_Action item_
Output nothing but the lines from the first line of the entries to the line with "# La4O4Se3, PBE: a", inclusive, exactly as they read.

=== Section Start ===
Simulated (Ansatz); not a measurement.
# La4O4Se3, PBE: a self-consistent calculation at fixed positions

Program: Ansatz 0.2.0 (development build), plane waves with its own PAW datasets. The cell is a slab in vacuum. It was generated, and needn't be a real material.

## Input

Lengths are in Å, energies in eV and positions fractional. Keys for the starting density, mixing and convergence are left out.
=== Section End ===

_Answer space_
Simulated (Ansatz); not a measurement.
# La4O4Se3, PBE: a self-consistent calculation at fixed positions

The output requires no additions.